Top of Data extract

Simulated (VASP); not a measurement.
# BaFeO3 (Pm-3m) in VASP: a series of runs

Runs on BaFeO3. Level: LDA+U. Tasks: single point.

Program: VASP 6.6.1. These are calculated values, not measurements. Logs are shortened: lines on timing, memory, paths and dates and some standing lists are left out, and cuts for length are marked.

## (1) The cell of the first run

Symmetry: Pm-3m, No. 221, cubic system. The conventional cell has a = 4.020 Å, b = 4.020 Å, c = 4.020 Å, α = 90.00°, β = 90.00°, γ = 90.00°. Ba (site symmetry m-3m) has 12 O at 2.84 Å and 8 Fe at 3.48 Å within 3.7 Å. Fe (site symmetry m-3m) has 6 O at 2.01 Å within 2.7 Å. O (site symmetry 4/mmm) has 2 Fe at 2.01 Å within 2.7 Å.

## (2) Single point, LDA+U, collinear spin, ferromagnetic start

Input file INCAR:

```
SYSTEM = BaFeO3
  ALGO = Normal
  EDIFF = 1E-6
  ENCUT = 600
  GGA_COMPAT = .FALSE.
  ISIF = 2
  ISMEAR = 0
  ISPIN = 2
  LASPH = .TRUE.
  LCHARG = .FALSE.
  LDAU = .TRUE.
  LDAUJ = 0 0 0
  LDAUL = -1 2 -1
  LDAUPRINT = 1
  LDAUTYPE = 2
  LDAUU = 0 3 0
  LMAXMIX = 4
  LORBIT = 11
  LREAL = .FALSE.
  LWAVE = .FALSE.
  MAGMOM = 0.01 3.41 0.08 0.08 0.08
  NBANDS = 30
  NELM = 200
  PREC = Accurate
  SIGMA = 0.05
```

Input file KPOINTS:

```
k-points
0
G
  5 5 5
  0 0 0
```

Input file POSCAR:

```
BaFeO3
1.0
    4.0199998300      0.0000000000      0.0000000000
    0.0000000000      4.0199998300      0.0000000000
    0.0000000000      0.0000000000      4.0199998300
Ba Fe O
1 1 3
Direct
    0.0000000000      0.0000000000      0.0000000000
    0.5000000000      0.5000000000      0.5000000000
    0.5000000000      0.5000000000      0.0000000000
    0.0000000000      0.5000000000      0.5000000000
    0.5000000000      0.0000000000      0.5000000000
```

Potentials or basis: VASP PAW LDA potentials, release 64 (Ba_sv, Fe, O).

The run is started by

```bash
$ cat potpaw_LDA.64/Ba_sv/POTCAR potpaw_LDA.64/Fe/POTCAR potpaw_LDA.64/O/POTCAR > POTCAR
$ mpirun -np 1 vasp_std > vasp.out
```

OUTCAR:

Bottom of Data extract

### Assigned task
Set down, unchanged, only those lines above that fall between the line with "Runs on BaFeO3." and the line with "Program: VASP 6.6.1.", the two end lines included.

### Response box
Runs on BaFeO3. Level: LDA+U. Tasks: single point.

Program: VASP 6.6.1. These are calculated values, not measurements. Logs are shortened: lines on timing, memory, paths and dates and some standing lists are left out, and cuts for length are marked.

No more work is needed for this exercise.